• [Assigned task]:
From the entries that follow, copy exactly the lines beginning at the line holding "Aim: the conductance" and continuing through the line holding "electrodes 7.24 Å**".

Segment Start: Record excerpts

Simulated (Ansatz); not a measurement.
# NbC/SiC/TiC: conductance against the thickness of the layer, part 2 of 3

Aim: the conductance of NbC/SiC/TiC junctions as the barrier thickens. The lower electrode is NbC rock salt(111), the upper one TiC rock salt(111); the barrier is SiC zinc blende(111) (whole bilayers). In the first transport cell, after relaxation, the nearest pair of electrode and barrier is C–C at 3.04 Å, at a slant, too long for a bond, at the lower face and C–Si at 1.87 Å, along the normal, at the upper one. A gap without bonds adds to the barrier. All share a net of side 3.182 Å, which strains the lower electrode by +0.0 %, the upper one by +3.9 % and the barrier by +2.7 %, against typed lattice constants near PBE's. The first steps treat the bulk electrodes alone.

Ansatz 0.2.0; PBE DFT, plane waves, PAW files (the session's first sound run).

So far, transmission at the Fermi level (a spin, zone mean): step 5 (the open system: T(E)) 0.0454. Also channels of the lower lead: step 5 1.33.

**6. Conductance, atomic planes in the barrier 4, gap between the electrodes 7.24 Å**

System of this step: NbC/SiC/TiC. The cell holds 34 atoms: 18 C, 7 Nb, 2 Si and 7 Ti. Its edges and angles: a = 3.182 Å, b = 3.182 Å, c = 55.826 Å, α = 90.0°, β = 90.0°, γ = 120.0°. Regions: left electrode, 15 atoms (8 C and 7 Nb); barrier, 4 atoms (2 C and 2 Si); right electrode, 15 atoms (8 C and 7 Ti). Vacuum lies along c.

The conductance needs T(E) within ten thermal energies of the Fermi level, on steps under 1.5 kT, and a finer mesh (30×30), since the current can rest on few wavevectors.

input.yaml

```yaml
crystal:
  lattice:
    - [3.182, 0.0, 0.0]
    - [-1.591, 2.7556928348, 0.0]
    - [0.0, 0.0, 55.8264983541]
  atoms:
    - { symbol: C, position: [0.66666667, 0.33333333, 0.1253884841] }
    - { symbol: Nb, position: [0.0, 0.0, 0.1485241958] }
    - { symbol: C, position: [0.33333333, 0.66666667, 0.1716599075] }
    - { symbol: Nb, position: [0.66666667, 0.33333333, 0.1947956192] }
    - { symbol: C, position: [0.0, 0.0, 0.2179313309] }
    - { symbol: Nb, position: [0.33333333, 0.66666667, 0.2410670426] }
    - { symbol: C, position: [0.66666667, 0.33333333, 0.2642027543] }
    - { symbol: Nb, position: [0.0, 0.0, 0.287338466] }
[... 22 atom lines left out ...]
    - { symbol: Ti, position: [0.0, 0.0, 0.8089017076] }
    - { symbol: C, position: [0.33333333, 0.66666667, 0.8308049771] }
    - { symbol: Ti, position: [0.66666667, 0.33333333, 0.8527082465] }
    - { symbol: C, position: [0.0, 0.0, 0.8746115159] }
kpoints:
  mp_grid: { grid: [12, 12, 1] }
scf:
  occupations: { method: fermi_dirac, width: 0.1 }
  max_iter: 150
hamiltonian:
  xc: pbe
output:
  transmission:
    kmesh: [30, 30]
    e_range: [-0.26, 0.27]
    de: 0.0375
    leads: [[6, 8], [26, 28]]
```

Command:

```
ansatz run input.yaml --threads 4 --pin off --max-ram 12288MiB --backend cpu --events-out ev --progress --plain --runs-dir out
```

Segment End: Record excerpts

• [Written reply]:
Aim: the conductance of NbC/SiC/TiC junctions as the barrier thickens. The lower electrode is NbC rock salt(111), the upper one TiC rock salt(111); the barrier is SiC zinc blende(111) (whole bilayers). In the first transport cell, after relaxation, the nearest pair of electrode and barrier is C–C at 3.04 Å, at a slant, too long for a bond, at the lower face and C–Si at 1.87 Å, along the normal, at the upper one. A gap without bonds adds to the barrier. All share a net of side 3.182 Å, which strains the lower electrode by +0.0 %, the upper one by +3.9 % and the barrier by +2.7 %, against typed lattice constants near PBE's. The first steps treat the bulk electrodes alone.

Ansatz 0.2.0; PBE DFT, plane waves, PAW files (the session's first sound run).

So far, transmission at the Fermi level (a spin, zone mean): step 5 (the open system: T(E)) 0.0454. Also channels of the lower lead: step 5 1.33.

**6. Conductance, atomic planes in the barrier 4, gap between the electrodes 7.24 Å**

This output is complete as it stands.